[[ Raw data, beginning ]]

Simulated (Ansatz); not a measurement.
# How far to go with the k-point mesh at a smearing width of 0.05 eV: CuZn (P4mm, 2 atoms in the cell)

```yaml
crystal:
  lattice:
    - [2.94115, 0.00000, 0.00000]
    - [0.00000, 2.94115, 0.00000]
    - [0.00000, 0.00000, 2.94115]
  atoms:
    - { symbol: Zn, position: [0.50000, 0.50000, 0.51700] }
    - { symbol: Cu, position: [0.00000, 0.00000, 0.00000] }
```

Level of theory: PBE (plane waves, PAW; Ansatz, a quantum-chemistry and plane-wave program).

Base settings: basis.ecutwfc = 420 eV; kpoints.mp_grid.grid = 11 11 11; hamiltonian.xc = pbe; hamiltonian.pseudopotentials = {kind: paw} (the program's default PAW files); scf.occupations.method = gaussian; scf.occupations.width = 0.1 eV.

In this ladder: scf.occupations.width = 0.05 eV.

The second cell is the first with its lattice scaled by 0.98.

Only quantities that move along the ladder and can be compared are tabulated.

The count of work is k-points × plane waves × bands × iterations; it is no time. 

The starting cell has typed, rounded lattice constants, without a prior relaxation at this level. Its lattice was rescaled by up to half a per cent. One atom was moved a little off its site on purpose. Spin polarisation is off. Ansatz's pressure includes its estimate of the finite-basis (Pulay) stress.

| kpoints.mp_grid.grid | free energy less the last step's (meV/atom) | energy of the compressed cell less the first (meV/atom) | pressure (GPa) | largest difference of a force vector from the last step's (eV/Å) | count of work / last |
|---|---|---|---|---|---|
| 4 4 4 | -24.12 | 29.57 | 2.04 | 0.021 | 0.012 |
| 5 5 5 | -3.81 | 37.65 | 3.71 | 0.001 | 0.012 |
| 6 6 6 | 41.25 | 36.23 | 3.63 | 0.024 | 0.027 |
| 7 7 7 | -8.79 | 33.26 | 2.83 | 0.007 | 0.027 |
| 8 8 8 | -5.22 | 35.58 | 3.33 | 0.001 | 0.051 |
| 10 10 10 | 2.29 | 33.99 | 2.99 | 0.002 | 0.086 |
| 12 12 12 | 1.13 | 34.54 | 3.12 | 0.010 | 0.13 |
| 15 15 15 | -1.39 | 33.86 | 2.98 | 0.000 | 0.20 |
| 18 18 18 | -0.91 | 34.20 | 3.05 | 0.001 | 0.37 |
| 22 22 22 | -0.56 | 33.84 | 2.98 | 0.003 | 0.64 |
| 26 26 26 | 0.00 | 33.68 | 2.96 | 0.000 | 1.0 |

[[ Raw data, end ]]

- [Work request]: Repeat exactly the lines of the listing above, from the one with "In this ladder: scf.occupations.width" down to the one with "0.003 | 0.64 |"; both of those lines belong in the range.

- [Answer area]:
In this ladder: scf.occupations.width = 0.05 eV.

The second cell is the first with its lattice scaled by 0.98.

Only quantities that move along the ladder and can be compared are tabulated.

The count of work is k-points × plane waves × bands × iterations; it is no time. 

The starting cell has typed, rounded lattice constants, without a prior relaxation at this level. Its lattice was rescaled by up to half a per cent. One atom was moved a little off its site on purpose. Spin polarisation is off. Ansatz's pressure includes its estimate of the finite-basis (Pulay) stress.

| kpoints.mp_grid.grid | free energy less the last step's (meV/atom) | energy of the compressed cell less the first (meV/atom) | pressure (GPa) | largest difference of a force vector from the last step's (eV/Å) | count of work / last |
|---|---|---|---|---|---|
| 4 4 4 | -24.12 | 29.57 | 2.04 | 0.021 | 0.012 |
| 5 5 5 | -3.81 | 37.65 | 3.71 | 0.001 | 0.012 |
| 6 6 6 | 41.25 | 36.23 | 3.63 | 0.024 | 0.027 |
| 7 7 7 | -8.79 | 33.26 | 2.83 | 0.007 | 0.027 |
| 8 8 8 | -5.22 | 35.58 | 3.33 | 0.001 | 0.051 |
| 10 10 10 | 2.29 | 33.99 | 2.99 | 0.002 | 0.086 |
| 12 12 12 | 1.13 | 34.54 | 3.12 | 0.010 | 0.13 |
| 15 15 15 | -1.39 | 33.86 | 2.98 | 0.000 | 0.20 |
| 18 18 18 | -0.91 | 34.20 | 3.05 | 0.001 | 0.37 |
| 22 22 22 | -0.56 | 33.84 | 2.98 | 0.003 | 0.64 |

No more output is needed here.